Activity:
Only one stretch of the data below should be repeated: the lines from the line containing "2.56 | 57 |" through the line containing "2.56 | 68 |", inclusive, exactly as they are.

*** Dataset content

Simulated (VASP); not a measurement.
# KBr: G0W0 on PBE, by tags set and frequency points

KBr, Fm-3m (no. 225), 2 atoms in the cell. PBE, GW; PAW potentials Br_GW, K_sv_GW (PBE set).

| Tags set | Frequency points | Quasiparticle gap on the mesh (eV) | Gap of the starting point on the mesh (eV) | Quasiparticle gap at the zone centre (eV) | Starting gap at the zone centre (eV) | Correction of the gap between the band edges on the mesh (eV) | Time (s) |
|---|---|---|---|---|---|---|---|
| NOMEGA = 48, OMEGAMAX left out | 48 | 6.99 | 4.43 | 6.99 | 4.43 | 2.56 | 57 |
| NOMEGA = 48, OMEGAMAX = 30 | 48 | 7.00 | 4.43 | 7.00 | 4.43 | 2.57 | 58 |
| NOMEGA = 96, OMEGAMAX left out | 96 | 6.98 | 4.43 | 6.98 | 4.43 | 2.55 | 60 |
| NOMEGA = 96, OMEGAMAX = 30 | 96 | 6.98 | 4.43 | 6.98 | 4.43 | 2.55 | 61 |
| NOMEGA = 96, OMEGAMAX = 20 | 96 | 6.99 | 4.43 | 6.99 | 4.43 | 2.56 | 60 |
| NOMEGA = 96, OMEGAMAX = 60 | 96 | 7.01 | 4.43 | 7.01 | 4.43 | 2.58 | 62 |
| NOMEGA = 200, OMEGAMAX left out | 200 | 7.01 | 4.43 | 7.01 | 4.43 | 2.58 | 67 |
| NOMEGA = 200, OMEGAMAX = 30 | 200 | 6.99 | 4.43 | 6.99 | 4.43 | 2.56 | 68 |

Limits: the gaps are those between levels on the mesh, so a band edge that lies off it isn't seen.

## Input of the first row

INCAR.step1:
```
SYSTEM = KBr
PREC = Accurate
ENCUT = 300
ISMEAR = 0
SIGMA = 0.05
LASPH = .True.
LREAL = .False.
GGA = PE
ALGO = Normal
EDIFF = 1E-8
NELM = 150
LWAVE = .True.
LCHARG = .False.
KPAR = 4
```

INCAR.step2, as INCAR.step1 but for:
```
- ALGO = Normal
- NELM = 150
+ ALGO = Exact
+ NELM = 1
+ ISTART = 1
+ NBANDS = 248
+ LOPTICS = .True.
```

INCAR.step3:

******

Reply:
| NOMEGA = 48, OMEGAMAX left out | 48 | 6.99 | 4.43 | 6.99 | 4.43 | 2.56 | 57 |
| NOMEGA = 48, OMEGAMAX = 30 | 48 | 7.00 | 4.43 | 7.00 | 4.43 | 2.57 | 58 |
| NOMEGA = 96, OMEGAMAX left out | 96 | 6.98 | 4.43 | 6.98 | 4.43 | 2.55 | 60 |
| NOMEGA = 96, OMEGAMAX = 30 | 96 | 6.98 | 4.43 | 6.98 | 4.43 | 2.55 | 61 |
| NOMEGA = 96, OMEGAMAX = 20 | 96 | 6.99 | 4.43 | 6.99 | 4.43 | 2.56 | 60 |
| NOMEGA = 96, OMEGAMAX = 60 | 96 | 7.01 | 4.43 | 7.01 | 4.43 | 2.58 | 62 |
| NOMEGA = 200, OMEGAMAX left out | 200 | 7.01 | 4.43 | 7.01 | 4.43 | 2.58 | 67 |
| NOMEGA = 200, OMEGAMAX = 30 | 200 | 6.99 | 4.43 | 6.99 | 4.43 | 2.56 | 68 |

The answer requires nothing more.